» **WORK REQUEST**
Each line of the material below must be transcribed exactly.

» **ENTRIES PROVIDED**
---------------

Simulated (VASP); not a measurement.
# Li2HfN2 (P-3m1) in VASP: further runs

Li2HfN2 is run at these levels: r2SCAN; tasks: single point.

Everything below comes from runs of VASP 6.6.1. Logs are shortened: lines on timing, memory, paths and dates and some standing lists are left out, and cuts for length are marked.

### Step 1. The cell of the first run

---------------

» **TASK ANSWER**
Simulated (VASP); not a measurement.
# Li2HfN2 (P-3m1) in VASP: further runs

Li2HfN2 is run at these levels: r2SCAN; tasks: single point.

Everything below comes from runs of VASP 6.6.1. Logs are shortened: lines on timing, memory, paths and dates and some standing lists are left out, and cuts for length are marked.

### Step 1. The cell of the first run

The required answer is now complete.